DATA SECTION.
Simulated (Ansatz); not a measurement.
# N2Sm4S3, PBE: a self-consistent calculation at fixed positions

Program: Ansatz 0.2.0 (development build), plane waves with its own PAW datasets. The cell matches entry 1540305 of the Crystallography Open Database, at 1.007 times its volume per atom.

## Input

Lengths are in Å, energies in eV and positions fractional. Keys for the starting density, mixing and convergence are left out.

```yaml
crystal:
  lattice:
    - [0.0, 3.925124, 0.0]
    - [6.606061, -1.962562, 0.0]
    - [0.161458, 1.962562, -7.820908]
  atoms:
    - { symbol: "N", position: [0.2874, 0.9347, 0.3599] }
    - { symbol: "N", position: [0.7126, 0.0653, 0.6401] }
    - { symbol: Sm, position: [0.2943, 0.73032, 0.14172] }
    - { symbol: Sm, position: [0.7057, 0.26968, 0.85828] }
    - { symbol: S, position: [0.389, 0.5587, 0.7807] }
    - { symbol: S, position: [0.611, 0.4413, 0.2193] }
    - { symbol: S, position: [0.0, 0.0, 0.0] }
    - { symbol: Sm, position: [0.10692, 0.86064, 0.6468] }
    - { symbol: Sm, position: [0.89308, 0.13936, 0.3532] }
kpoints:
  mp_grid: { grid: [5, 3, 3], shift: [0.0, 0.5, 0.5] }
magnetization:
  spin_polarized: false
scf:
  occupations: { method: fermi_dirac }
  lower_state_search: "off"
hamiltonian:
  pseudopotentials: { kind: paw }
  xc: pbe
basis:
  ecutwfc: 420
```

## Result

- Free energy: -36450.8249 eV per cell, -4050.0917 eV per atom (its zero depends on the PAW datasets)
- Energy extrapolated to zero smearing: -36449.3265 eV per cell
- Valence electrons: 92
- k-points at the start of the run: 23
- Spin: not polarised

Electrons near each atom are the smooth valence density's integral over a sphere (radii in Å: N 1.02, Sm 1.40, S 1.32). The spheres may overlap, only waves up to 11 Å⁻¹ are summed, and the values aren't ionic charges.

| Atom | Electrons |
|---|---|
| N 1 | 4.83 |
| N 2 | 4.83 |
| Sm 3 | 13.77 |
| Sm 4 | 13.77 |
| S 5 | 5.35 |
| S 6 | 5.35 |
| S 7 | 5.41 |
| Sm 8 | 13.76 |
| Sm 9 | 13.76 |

WORK REQUEST. Exactly as written, please transcribe the lines from the start of the records above to the line that holds "- k-points at the start of the run: 23", both ends included.

TASK OUTPUT.
Simulated (Ansatz); not a measurement.
# N2Sm4S3, PBE: a self-consistent calculation at fixed positions

Program: Ansatz 0.2.0 (development build), plane waves with its own PAW datasets. The cell matches entry 1540305 of the Crystallography Open Database, at 1.007 times its volume per atom.

## Input

Lengths are in Å, energies in eV and positions fractional. Keys for the starting density, mixing and convergence are left out.

```yaml
crystal:
  lattice:
    - [0.0, 3.925124, 0.0]
    - [6.606061, -1.962562, 0.0]
    - [0.161458, 1.962562, -7.820908]
  atoms:
    - { symbol: "N", position: [0.2874, 0.9347, 0.3599] }
    - { symbol: "N", position: [0.7126, 0.0653, 0.6401] }
    - { symbol: Sm, position: [0.2943, 0.73032, 0.14172] }
    - { symbol: Sm, position: [0.7057, 0.26968, 0.85828] }
    - { symbol: S, position: [0.389, 0.5587, 0.7807] }
    - { symbol: S, position: [0.611, 0.4413, 0.2193] }
    - { symbol: S, position: [0.0, 0.0, 0.0] }
    - { symbol: Sm, position: [0.10692, 0.86064, 0.6468] }
    - { symbol: Sm, position: [0.89308, 0.13936, 0.3532] }
kpoints:
  mp_grid: { grid: [5, 3, 3], shift: [0.0, 0.5, 0.5] }
magnetization:
  spin_polarized: false
scf:
  occupations: { method: fermi_dirac }
  lower_state_search: "off"
hamiltonian:
  pseudopotentials: { kind: paw }
  xc: pbe
basis:
  ecutwfc: 420
```

## Result

- Free energy: -36450.8249 eV per cell, -4050.0917 eV per atom (its zero depends on the PAW datasets)
- Energy extrapolated to zero smearing: -36449.3265 eV per cell
- Valence electrons: 92
- k-points at the start of the run: 23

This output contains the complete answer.